◆ **ACTIVITY**
Output every entry exactly as it appears.

◆ **DATA EXTRACT**
------------------------------------------------
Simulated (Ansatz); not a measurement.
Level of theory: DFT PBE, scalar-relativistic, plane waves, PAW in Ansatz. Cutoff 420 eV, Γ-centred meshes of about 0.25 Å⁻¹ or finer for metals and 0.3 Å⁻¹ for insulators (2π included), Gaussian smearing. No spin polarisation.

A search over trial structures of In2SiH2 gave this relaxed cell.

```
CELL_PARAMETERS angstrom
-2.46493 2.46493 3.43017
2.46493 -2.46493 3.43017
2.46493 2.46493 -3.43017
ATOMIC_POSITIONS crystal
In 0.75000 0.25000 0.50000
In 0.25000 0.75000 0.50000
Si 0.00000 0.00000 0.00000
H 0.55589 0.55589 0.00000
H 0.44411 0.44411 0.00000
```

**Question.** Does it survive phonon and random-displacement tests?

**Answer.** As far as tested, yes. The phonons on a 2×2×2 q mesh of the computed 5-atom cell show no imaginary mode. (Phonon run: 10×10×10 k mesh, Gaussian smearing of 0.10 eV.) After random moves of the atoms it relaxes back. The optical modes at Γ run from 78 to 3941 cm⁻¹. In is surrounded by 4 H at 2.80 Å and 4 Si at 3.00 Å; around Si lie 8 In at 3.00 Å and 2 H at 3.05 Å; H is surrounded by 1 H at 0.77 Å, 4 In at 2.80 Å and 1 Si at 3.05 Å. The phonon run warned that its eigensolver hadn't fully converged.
------------------------------------------------

◆ **SOLUTION**
Simulated (Ansatz); not a measurement.
Level of theory: DFT PBE, scalar-relativistic, plane waves, PAW in Ansatz. Cutoff 420 eV, Γ-centred meshes of about 0.25 Å⁻¹ or finer for metals and 0.3 Å⁻¹ for insulators (2π included), Gaussian smearing. No spin polarisation.

A search over trial structures of In2SiH2 gave this relaxed cell.

```
CELL_PARAMETERS angstrom
-2.46493 2.46493 3.43017
2.46493 -2.46493 3.43017
2.46493 2.46493 -3.43017
ATOMIC_POSITIONS crystal
In 0.75000 0.25000 0.50000
In 0.25000 0.75000 0.50000
Si 0.00000 0.00000 0.00000
H 0.55589 0.55589 0.00000
H 0.44411 0.44411 0.00000
```

**Question.** Does it survive phonon and random-displacement tests?

**Answer.** As far as tested, yes. The phonons on a 2×2×2 q mesh of the computed 5-atom cell show no imaginary mode. (Phonon run: 10×10×10 k mesh, Gaussian smearing of 0.10 eV.) After random moves of the atoms it relaxes back. The optical modes at Γ run from 78 to 3941 cm⁻¹. In is surrounded by 4 H at 2.80 Å and 4 Si at 3.00 Å; around Si lie 8 In at 3.00 Å and 2 H at 3.05 Å; H is surrounded by 1 H at 0.77 Å, 4 In at 2.80 Å and 1 Si at 3.05 Å. The phonon run warned that its eigensolver hadn't fully converged.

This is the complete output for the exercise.